_Work task_:
Output, please, exactly those lines of the listing that come before the line with "The computed geometry", along with that line itself.

----------

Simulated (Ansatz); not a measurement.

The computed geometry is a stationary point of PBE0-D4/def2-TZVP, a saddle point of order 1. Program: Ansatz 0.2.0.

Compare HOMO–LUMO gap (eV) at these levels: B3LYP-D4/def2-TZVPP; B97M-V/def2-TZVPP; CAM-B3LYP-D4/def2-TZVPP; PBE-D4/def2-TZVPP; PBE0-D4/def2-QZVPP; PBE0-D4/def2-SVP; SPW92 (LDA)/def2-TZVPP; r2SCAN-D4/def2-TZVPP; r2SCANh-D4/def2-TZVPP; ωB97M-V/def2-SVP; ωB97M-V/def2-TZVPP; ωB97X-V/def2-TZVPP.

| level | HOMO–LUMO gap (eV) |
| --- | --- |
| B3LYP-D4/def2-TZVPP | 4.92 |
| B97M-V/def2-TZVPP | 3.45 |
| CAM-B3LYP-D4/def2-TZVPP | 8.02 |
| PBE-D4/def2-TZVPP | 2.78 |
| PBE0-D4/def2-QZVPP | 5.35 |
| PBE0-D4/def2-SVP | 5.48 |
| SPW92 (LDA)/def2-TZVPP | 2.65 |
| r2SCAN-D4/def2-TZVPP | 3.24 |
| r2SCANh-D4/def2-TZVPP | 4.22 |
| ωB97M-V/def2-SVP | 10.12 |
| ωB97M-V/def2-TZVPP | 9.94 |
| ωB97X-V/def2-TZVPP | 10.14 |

----------

_Task answer_:
Simulated (Ansatz); not a measurement.

The computed geometry is a stationary point of PBE0-D4/def2-TZVP, a saddle point of order 1. Program: Ansatz 0.2.0.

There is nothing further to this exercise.